### Data under study
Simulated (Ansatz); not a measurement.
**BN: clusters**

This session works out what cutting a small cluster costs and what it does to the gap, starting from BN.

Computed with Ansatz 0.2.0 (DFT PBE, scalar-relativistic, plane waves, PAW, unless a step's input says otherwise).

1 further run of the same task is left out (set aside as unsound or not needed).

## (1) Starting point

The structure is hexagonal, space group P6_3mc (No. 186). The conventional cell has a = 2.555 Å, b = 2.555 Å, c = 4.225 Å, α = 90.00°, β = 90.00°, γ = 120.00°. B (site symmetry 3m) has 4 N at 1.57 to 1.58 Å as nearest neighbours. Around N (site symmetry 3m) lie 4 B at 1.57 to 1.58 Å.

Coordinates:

### Work request
Please output exactly the lines between the one holding "## (1) Starting point" and the one holding "The structure is" in the records above, inclusive, and nothing more.

### Reply
## (1) Starting point

The structure is hexagonal, space group P6_3mc (No. 186). The conventional cell has a = 2.555 Å, b = 2.555 Å, c = 4.225 Å, α = 90.00°, β = 90.00°, γ = 120.00°. B (site symmetry 3m) has 4 N at 1.57 to 1.58 Å as nearest neighbours. Around N (site symmetry 3m) lie 4 B at 1.57 to 1.58 Å.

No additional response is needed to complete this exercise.